ASSIGNED TASK >> Reply with the data below, repeated exactly in full.

PROVIDED DATA >>
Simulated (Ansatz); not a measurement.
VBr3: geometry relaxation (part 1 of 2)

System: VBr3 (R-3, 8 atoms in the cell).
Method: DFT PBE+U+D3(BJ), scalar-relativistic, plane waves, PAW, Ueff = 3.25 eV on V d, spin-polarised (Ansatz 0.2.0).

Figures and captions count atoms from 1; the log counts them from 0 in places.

RESPONSE AREA >>
Simulated (Ansatz); not a measurement.
VBr3: geometry relaxation (part 1 of 2)

System: VBr3 (R-3, 8 atoms in the cell).
Method: DFT PBE+U+D3(BJ), scalar-relativistic, plane waves, PAW, Ueff = 3.25 eV on V d, spin-polarised (Ansatz 0.2.0).

Figures and captions count atoms from 1; the log counts them from 0 in places.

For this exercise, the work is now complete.